* WORK ORDER
Exactly as they appear, restate the lines of the material, from the first through the one containing "VASP stops with".

* MATERIAL SHOWN
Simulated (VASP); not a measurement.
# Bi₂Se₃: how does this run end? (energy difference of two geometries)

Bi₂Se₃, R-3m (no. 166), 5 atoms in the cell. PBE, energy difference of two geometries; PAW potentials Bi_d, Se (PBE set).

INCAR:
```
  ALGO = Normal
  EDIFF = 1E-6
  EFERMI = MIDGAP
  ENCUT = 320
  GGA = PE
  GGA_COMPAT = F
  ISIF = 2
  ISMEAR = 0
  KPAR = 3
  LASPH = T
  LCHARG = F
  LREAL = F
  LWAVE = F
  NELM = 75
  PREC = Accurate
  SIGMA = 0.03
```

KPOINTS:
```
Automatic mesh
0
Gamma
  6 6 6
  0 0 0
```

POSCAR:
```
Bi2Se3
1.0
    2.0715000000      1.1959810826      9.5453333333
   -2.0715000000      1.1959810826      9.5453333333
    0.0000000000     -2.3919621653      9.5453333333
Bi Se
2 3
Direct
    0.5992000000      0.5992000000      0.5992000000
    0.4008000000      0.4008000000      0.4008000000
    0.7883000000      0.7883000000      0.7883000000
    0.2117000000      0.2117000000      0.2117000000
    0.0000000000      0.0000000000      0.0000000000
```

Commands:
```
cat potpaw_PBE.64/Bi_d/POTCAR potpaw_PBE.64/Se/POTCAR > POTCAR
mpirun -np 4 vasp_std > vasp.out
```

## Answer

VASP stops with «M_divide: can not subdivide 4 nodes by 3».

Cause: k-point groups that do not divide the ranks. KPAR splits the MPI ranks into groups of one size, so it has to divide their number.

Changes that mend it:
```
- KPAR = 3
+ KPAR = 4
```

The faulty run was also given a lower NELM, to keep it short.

* PROBLEM SOLUTION
Simulated (VASP); not a measurement.
# Bi₂Se₃: how does this run end? (energy difference of two geometries)

Bi₂Se₃, R-3m (no. 166), 5 atoms in the cell. PBE, energy difference of two geometries; PAW potentials Bi_d, Se (PBE set).

INCAR:
```
  ALGO = Normal
  EDIFF = 1E-6
  EFERMI = MIDGAP
  ENCUT = 320
  GGA = PE
  GGA_COMPAT = F
  ISIF = 2
  ISMEAR = 0
  KPAR = 3
  LASPH = T
  LCHARG = F
  LREAL = F
  LWAVE = F
  NELM = 75
  PREC = Accurate
  SIGMA = 0.03
```

KPOINTS:
```
Automatic mesh
0
Gamma
  6 6 6
  0 0 0
```

POSCAR:
```
Bi2Se3
1.0
    2.0715000000      1.1959810826      9.5453333333
   -2.0715000000      1.1959810826      9.5453333333
    0.0000000000     -2.3919621653      9.5453333333
Bi Se
2 3
Direct
    0.5992000000      0.5992000000      0.5992000000
    0.4008000000      0.4008000000      0.4008000000
    0.7883000000      0.7883000000      0.7883000000
    0.2117000000      0.2117000000      0.2117000000
    0.0000000000      0.0000000000      0.0000000000
```

Commands:
```
cat potpaw_PBE.64/Bi_d/POTCAR potpaw_PBE.64/Se/POTCAR > POTCAR
mpirun -np 4 vasp_std > vasp.out
```

## Answer

VASP stops with «M_divide: can not subdivide 4 nodes by 3».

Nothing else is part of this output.